- _Assigned task_: Return the run of lines below that opens with the line containing "Starting geometry of" and closes with the line containing "Part 2: Relaxation", keeping each one exact.

- _Data section_:
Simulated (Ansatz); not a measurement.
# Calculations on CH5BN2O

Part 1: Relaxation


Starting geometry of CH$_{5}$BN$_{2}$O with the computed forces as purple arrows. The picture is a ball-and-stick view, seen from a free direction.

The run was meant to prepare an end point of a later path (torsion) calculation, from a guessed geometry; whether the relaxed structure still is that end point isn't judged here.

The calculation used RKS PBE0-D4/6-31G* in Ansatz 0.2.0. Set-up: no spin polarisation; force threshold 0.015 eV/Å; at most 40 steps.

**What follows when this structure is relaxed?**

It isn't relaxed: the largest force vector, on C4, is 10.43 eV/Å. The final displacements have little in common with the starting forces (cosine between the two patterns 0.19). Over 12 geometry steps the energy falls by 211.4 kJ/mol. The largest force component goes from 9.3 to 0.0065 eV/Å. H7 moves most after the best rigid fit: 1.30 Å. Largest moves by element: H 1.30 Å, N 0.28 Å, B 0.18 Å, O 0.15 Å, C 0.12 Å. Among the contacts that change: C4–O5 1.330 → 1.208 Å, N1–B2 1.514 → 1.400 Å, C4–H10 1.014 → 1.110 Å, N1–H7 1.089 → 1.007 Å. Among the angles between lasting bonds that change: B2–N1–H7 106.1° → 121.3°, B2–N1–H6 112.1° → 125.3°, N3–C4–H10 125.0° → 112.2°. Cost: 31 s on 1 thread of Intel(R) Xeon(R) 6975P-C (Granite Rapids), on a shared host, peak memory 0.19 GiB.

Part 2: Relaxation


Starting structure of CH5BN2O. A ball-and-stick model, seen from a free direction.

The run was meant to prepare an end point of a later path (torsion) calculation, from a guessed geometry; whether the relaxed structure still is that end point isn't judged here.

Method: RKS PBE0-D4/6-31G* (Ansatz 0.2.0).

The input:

- _Response box_:
Starting geometry of CH$_{5}$BN$_{2}$O with the computed forces as purple arrows. The picture is a ball-and-stick view, seen from a free direction.

The run was meant to prepare an end point of a later path (torsion) calculation, from a guessed geometry; whether the relaxed structure still is that end point isn't judged here.

The calculation used RKS PBE0-D4/6-31G* in Ansatz 0.2.0. Set-up: no spin polarisation; force threshold 0.015 eV/Å; at most 40 steps.

**What follows when this structure is relaxed?**

It isn't relaxed: the largest force vector, on C4, is 10.43 eV/Å. The final displacements have little in common with the starting forces (cosine between the two patterns 0.19). Over 12 geometry steps the energy falls by 211.4 kJ/mol. The largest force component goes from 9.3 to 0.0065 eV/Å. H7 moves most after the best rigid fit: 1.30 Å. Largest moves by element: H 1.30 Å, N 0.28 Å, B 0.18 Å, O 0.15 Å, C 0.12 Å. Among the contacts that change: C4–O5 1.330 → 1.208 Å, N1–B2 1.514 → 1.400 Å, C4–H10 1.014 → 1.110 Å, N1–H7 1.089 → 1.007 Å. Among the angles between lasting bonds that change: B2–N1–H7 106.1° → 121.3°, B2–N1–H6 112.1° → 125.3°, N3–C4–H10 125.0° → 112.2°. Cost: 31 s on 1 thread of Intel(R) Xeon(R) 6975P-C (Granite Rapids), on a shared host, peak memory 0.19 GiB.

Part 2: Relaxation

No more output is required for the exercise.